REQUIRED ACTION>
The lines below are to be quoted exactly, from the first through the one that contains "Program: Ansatz 0.2.0".

**** DATA EXTRACTS ****
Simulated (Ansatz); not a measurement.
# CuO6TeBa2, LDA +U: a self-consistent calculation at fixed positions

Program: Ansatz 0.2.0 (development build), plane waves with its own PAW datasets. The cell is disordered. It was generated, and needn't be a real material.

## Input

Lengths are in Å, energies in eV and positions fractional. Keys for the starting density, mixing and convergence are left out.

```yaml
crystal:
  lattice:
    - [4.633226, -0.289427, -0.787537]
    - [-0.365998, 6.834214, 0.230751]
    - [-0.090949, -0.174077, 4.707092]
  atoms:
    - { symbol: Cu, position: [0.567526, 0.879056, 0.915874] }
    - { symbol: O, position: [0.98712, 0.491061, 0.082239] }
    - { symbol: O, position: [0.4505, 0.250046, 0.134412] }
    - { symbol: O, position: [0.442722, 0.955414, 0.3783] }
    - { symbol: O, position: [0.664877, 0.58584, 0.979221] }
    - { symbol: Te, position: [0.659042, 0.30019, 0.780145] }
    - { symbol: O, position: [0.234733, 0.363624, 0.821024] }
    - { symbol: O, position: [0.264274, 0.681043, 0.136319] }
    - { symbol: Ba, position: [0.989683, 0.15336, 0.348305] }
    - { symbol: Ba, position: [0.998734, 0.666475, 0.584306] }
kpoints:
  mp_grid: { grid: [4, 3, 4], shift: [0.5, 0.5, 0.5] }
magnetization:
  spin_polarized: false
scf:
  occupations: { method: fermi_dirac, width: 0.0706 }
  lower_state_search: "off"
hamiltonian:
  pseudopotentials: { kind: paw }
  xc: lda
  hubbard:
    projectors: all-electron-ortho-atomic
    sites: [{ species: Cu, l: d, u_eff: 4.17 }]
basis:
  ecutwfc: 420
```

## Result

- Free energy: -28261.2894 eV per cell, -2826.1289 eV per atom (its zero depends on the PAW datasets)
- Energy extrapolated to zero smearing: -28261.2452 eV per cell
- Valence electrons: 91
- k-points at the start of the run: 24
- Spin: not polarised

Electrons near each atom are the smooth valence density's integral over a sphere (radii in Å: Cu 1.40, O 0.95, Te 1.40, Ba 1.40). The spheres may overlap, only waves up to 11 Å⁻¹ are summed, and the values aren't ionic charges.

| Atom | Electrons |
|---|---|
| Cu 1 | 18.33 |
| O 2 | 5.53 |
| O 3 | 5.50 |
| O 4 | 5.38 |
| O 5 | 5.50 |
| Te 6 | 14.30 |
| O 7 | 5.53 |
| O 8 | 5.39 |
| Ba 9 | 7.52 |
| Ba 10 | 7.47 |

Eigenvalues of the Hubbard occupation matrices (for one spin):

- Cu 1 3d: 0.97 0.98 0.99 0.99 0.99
****

SOLUTION>
Simulated (Ansatz); not a measurement.
# CuO6TeBa2, LDA +U: a self-consistent calculation at fixed positions

Program: Ansatz 0.2.0 (development build), plane waves with its own PAW datasets. The cell is disordered. It was generated, and needn't be a real material.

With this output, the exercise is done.